◇ ◇ ◇ ◇ ◇ ◇ ◇
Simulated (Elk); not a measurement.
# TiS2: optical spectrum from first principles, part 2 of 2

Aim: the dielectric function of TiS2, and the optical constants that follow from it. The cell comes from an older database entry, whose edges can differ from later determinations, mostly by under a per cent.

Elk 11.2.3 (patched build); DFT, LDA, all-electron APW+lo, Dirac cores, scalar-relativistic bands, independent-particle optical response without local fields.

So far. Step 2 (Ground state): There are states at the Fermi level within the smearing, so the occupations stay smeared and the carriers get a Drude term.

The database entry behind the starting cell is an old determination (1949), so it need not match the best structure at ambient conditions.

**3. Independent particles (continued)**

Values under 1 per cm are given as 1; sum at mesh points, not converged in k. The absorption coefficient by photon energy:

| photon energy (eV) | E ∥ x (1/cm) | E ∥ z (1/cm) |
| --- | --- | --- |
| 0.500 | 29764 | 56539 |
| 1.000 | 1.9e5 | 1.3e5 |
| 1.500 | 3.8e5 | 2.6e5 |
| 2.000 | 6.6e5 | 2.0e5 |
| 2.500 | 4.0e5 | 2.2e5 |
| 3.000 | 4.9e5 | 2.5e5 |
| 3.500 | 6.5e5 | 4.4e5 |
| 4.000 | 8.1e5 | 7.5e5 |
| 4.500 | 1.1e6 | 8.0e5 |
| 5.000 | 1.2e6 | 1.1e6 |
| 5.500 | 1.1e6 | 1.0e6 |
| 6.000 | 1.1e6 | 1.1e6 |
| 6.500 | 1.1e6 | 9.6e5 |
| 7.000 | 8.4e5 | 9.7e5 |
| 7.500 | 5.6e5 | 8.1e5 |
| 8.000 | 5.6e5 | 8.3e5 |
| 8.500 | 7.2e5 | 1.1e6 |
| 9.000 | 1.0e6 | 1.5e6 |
◇ ◇ ◇ ◇ ◇ ◇ ◇

__ACTIVITY__: Only the lines from the opening of the material through the line with "4.0e5 | 2.2e5 |" should be echoed, exactly as written.

__EXERCISE ANSWER__:
Simulated (Elk); not a measurement.
# TiS2: optical spectrum from first principles, part 2 of 2

Aim: the dielectric function of TiS2, and the optical constants that follow from it. The cell comes from an older database entry, whose edges can differ from later determinations, mostly by under a per cent.

Elk 11.2.3 (patched build); DFT, LDA, all-electron APW+lo, Dirac cores, scalar-relativistic bands, independent-particle optical response without local fields.

So far. Step 2 (Ground state): There are states at the Fermi level within the smearing, so the occupations stay smeared and the carriers get a Drude term.

The database entry behind the starting cell is an old determination (1949), so it need not match the best structure at ambient conditions.

**3. Independent particles (continued)**

Values under 1 per cm are given as 1; sum at mesh points, not converged in k. The absorption coefficient by photon energy:

| photon energy (eV) | E ∥ x (1/cm) | E ∥ z (1/cm) |
| --- | --- | --- |
| 0.500 | 29764 | 56539 |
| 1.000 | 1.9e5 | 1.3e5 |
| 1.500 | 3.8e5 | 2.6e5 |
| 2.000 | 6.6e5 | 2.0e5 |
| 2.500 | 4.0e5 | 2.2e5 |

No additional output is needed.